==========

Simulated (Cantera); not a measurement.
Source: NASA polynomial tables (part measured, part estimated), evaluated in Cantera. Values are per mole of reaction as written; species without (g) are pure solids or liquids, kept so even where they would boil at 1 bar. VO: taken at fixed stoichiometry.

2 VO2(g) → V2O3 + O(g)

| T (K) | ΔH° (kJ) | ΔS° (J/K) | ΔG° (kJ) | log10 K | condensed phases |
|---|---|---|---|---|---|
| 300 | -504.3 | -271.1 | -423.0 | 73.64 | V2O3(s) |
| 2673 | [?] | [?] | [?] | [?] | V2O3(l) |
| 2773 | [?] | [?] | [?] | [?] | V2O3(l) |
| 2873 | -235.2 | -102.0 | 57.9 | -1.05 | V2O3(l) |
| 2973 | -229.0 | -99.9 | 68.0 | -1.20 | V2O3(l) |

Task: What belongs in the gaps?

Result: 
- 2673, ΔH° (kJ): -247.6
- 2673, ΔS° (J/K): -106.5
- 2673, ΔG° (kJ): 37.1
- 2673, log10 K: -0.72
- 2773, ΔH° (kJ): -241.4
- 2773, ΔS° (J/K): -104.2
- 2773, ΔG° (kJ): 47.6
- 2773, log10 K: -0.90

==========

Repeat all the entries word for word.

» **Solution**:
Simulated (Cantera); not a measurement.
Source: NASA polynomial tables (part measured, part estimated), evaluated in Cantera. Values are per mole of reaction as written; species without (g) are pure solids or liquids, kept so even where they would boil at 1 bar. VO: taken at fixed stoichiometry.

2 VO2(g) → V2O3 + O(g)

| T (K) | ΔH° (kJ) | ΔS° (J/K) | ΔG° (kJ) | log10 K | condensed phases |
|---|---|---|---|---|---|
| 300 | -504.3 | -271.1 | -423.0 | 73.64 | V2O3(s) |
| 2673 | [?] | [?] | [?] | [?] | V2O3(l) |
| 2773 | [?] | [?] | [?] | [?] | V2O3(l) |
| 2873 | -235.2 | -102.0 | 57.9 | -1.05 | V2O3(l) |
| 2973 | -229.0 | -99.9 | 68.0 | -1.20 | V2O3(l) |

Task: What belongs in the gaps?

Result: 
- 2673, ΔH° (kJ): -247.6
- 2673, ΔS° (J/K): -106.5
- 2673, ΔG° (kJ): 37.1
- 2673, log10 K: -0.72
- 2773, ΔH° (kJ): -241.4
- 2773, ΔS° (J/K): -104.2
- 2773, ΔG° (kJ): 47.6
- 2773, log10 K: -0.90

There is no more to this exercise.